:: SUPPLIED ENTRIES ::
--- START ---

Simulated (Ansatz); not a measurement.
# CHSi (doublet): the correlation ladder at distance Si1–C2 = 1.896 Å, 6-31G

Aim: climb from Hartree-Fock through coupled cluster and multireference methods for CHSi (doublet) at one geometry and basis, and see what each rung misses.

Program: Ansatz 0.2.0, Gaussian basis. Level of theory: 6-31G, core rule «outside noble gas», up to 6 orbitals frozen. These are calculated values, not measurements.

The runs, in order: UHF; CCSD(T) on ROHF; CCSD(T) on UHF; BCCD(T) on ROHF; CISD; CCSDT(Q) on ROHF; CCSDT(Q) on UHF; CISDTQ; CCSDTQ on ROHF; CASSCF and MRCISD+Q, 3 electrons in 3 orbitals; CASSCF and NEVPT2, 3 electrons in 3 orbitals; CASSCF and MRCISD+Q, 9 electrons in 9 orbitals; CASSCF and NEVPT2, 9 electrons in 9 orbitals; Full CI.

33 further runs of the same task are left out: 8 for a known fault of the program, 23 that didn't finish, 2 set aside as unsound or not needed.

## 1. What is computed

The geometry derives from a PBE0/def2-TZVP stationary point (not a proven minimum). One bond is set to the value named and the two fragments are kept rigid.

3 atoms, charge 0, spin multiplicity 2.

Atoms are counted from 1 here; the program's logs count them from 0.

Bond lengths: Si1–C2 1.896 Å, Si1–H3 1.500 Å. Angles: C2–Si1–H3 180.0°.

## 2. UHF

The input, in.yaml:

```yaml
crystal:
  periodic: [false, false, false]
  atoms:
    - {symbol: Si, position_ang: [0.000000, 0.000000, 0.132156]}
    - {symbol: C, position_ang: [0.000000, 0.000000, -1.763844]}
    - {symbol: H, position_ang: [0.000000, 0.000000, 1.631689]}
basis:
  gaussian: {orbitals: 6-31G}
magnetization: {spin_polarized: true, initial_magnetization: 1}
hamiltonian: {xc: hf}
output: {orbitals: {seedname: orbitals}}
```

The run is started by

--- END ---

:: REQUIRED ACTION ::
The output must consist solely of the lines from the first line of the records through the line containing "The runs, in", reproduced exactly.

:: EXERCISE OUTPUT ::
Simulated (Ansatz); not a measurement.
# CHSi (doublet): the correlation ladder at distance Si1–C2 = 1.896 Å, 6-31G

Aim: climb from Hartree-Fock through coupled cluster and multireference methods for CHSi (doublet) at one geometry and basis, and see what each rung misses.

Program: Ansatz 0.2.0, Gaussian basis. Level of theory: 6-31G, core rule «outside noble gas», up to 6 orbitals frozen. These are calculated values, not measurements.

The runs, in order: UHF; CCSD(T) on ROHF; CCSD(T) on UHF; BCCD(T) on ROHF; CISD; CCSDT(Q) on ROHF; CCSDT(Q) on UHF; CISDTQ; CCSDTQ on ROHF; CASSCF and MRCISD+Q, 3 electrons in 3 orbitals; CASSCF and NEVPT2, 3 electrons in 3 orbitals; CASSCF and MRCISD+Q, 9 electrons in 9 orbitals; CASSCF and NEVPT2, 9 electrons in 9 orbitals; Full CI.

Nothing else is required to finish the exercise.